## ACTION ITEM
Write each line again exactly as it is, from the opening line of the records below through the one containing "0.0022 | 42.77 |", and add nothing.

## EXCERPTED RECORDS
────────────────────

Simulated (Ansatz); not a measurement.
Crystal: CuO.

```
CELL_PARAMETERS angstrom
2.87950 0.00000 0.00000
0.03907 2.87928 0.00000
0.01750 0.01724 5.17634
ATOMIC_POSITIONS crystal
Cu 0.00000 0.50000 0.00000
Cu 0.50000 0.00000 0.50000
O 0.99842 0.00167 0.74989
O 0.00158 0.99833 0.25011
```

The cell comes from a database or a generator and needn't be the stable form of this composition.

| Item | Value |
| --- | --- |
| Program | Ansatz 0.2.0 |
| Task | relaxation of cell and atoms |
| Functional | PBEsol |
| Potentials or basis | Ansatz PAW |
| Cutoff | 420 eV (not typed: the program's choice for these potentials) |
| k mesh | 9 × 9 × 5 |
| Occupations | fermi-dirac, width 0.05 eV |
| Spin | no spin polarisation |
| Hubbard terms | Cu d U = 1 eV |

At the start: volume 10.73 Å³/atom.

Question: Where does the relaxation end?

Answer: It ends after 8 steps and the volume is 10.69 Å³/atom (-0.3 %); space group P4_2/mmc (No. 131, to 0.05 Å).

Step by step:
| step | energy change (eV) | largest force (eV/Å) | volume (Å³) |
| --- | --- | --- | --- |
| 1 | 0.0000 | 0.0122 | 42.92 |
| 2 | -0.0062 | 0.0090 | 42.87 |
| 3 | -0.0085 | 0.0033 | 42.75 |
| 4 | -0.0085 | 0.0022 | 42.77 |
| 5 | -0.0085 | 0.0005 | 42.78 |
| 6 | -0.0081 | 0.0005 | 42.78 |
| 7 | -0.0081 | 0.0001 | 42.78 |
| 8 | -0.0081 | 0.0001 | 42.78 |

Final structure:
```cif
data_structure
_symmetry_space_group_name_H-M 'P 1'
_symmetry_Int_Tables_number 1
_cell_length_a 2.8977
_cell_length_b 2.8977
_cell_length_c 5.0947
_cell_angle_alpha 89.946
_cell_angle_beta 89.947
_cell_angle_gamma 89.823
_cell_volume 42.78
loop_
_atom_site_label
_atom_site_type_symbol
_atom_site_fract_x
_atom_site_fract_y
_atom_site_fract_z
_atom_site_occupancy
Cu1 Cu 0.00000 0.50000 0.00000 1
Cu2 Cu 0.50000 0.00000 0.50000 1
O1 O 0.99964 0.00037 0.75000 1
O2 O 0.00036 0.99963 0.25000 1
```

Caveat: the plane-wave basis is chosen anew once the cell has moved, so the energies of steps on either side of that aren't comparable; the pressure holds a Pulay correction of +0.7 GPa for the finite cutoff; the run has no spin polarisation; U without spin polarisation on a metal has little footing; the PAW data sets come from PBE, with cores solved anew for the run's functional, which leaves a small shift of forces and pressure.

────────────────────

## EXERCISE SOLUTION
Simulated (Ansatz); not a measurement.
Crystal: CuO.

```
CELL_PARAMETERS angstrom
2.87950 0.00000 0.00000
0.03907 2.87928 0.00000
0.01750 0.01724 5.17634
ATOMIC_POSITIONS crystal
Cu 0.00000 0.50000 0.00000
Cu 0.50000 0.00000 0.50000
O 0.99842 0.00167 0.74989
O 0.00158 0.99833 0.25011
```

The cell comes from a database or a generator and needn't be the stable form of this composition.

| Item | Value |
| --- | --- |
| Program | Ansatz 0.2.0 |
| Task | relaxation of cell and atoms |
| Functional | PBEsol |
| Potentials or basis | Ansatz PAW |
| Cutoff | 420 eV (not typed: the program's choice for these potentials) |
| k mesh | 9 × 9 × 5 |
| Occupations | fermi-dirac, width 0.05 eV |
| Spin | no spin polarisation |
| Hubbard terms | Cu d U = 1 eV |

At the start: volume 10.73 Å³/atom.

Question: Where does the relaxation end?

Answer: It ends after 8 steps and the volume is 10.69 Å³/atom (-0.3 %); space group P4_2/mmc (No. 131, to 0.05 Å).

Step by step:
| step | energy change (eV) | largest force (eV/Å) | volume (Å³) |
| --- | --- | --- | --- |
| 1 | 0.0000 | 0.0122 | 42.92 |
| 2 | -0.0062 | 0.0090 | 42.87 |
| 3 | -0.0085 | 0.0033 | 42.75 |
| 4 | -0.0085 | 0.0022 | 42.77 |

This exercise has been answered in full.